• [ASSIGNMENT]:
Produce the records below again, word for word, but stop after the line that contains "4 further runs".

• [EXTRACTED MATERIAL]:
==============================

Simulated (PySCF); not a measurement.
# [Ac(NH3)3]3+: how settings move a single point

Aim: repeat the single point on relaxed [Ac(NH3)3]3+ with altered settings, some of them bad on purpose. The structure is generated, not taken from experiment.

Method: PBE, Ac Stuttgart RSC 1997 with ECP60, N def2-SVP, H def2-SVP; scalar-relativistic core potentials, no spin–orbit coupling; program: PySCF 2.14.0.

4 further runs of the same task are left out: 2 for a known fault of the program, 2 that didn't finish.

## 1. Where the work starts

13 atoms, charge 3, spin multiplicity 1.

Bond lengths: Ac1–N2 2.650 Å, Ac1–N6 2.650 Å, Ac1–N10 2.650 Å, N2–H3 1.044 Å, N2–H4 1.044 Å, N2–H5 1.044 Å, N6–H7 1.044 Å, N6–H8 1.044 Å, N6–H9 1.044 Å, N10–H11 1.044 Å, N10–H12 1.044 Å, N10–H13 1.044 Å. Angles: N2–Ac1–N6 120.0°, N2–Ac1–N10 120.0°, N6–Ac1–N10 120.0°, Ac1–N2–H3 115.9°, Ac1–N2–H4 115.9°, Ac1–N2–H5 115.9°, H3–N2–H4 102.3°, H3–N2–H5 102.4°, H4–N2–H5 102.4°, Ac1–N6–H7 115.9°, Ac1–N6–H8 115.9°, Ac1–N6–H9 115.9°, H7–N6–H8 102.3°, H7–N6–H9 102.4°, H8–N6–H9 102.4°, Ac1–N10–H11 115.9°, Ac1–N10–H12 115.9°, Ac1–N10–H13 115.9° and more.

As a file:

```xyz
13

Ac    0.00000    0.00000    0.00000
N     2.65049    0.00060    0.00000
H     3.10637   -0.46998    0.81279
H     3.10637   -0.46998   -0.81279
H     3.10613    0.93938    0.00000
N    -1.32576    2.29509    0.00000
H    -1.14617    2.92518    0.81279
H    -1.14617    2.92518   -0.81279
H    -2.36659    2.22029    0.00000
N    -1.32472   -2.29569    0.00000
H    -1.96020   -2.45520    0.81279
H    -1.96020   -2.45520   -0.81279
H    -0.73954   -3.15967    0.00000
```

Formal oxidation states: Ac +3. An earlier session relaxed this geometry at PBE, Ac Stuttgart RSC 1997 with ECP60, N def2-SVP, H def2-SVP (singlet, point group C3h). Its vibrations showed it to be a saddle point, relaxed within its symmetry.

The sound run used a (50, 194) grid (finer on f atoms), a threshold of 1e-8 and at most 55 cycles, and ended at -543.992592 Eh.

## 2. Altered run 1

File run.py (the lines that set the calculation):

==============================

• [REPLY]:
Simulated (PySCF); not a measurement.
# [Ac(NH3)3]3+: how settings move a single point

Aim: repeat the single point on relaxed [Ac(NH3)3]3+ with altered settings, some of them bad on purpose. The structure is generated, not taken from experiment.

Method: PBE, Ac Stuttgart RSC 1997 with ECP60, N def2-SVP, H def2-SVP; scalar-relativistic core potentials, no spin–orbit coupling; program: PySCF 2.14.0.

4 further runs of the same task are left out: 2 for a known fault of the program, 2 that didn't finish.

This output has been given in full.